EXCERPTED RECORDS:
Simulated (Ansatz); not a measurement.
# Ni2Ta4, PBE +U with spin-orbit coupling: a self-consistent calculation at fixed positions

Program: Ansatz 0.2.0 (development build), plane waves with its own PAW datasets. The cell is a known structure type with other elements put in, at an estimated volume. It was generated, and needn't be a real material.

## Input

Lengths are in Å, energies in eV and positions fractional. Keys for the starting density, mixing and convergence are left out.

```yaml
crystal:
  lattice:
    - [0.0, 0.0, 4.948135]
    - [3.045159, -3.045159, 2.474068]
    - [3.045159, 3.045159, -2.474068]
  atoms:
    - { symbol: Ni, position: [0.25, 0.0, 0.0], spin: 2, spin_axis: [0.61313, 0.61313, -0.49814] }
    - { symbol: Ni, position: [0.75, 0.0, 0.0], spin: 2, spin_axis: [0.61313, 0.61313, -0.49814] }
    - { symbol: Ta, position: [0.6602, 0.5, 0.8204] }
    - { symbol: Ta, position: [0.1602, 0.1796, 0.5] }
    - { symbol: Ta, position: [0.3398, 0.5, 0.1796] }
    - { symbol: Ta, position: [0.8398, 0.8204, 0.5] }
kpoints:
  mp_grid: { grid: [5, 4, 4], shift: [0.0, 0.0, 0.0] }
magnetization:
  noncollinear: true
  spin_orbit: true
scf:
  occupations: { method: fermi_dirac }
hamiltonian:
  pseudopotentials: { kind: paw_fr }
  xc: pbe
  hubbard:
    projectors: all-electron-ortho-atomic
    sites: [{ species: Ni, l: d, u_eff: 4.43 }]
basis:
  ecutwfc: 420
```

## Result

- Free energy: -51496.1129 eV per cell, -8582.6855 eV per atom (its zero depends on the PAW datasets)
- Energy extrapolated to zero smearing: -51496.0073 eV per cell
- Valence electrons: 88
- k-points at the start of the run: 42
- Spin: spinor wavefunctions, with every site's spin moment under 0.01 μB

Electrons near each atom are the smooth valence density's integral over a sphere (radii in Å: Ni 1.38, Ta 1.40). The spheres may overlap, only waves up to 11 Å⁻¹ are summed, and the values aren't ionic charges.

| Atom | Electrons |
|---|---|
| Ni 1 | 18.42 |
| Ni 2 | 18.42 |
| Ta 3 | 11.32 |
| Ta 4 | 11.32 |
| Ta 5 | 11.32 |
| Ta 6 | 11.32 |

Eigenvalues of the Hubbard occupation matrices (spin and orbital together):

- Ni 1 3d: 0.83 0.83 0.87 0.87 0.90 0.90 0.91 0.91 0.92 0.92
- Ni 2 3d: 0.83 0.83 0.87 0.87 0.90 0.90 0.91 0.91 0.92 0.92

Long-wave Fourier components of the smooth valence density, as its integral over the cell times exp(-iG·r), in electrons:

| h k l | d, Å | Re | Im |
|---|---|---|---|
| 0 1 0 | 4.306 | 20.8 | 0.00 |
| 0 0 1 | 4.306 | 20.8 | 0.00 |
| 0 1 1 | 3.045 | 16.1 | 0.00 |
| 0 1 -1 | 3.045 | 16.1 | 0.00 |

REQUIRED ACTION: Please return the lines above that run from the line containing "- Energy extrapolated" to the line containing "- Spin: spinor", inclusive, exactly and with no other lines.

ANSWER SPACE:
- Energy extrapolated to zero smearing: -51496.0073 eV per cell
- Valence electrons: 88
- k-points at the start of the run: 42
- Spin: spinor wavefunctions, with every site's spin moment under 0.01 μB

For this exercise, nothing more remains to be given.